» SOURCE INFORMATION:
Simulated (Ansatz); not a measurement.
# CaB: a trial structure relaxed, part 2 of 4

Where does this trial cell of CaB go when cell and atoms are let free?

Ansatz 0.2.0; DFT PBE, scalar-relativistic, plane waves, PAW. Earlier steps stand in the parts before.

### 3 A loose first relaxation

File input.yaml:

» WORK ORDER: Retype only the lines running from the top of the listing to the line that holds "### 3 A loose first relaxation", both ends included.

» TASK RESULT:
Simulated (Ansatz); not a measurement.
# CaB: a trial structure relaxed, part 2 of 4

Where does this trial cell of CaB go when cell and atoms are let free?

Ansatz 0.2.0; DFT PBE, scalar-relativistic, plane waves, PAW. Earlier steps stand in the parts before.

### 3 A loose first relaxation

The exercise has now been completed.